→ ASSIGNMENT: Only these lines of the data below are wanted: the one with "Programs: PySCF 2.14.0, with", the one with "13 atoms, charge", and any lines between them, each repeated exactly.

→ EXTRACTED DATA:
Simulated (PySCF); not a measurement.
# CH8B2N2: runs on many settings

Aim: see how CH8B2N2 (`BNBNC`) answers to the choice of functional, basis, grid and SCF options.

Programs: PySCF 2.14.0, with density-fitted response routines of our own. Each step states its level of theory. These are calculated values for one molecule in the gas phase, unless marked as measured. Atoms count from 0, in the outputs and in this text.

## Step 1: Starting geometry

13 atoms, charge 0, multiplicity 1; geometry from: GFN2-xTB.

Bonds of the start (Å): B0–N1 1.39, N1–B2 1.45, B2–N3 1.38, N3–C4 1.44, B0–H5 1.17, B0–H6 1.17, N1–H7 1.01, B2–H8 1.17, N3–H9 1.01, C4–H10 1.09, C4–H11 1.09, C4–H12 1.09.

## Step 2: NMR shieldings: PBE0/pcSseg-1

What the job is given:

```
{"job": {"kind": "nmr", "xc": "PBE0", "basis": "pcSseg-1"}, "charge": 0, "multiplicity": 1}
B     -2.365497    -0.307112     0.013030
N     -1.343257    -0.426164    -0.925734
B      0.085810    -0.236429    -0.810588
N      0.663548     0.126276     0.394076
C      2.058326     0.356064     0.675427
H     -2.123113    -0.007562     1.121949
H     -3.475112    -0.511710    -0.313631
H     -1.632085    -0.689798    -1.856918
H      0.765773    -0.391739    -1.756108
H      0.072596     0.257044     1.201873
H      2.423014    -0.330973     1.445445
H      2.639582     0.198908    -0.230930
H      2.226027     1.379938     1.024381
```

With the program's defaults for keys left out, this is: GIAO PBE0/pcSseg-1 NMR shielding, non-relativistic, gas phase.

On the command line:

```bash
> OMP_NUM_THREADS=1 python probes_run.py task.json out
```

→ RESPONSE:
Programs: PySCF 2.14.0, with density-fitted response routines of our own. Each step states its level of theory. These are calculated values for one molecule in the gas phase, unless marked as measured. Atoms count from 0, in the outputs and in this text.

## Step 1: Starting geometry

13 atoms, charge 0, multiplicity 1; geometry from: GFN2-xTB.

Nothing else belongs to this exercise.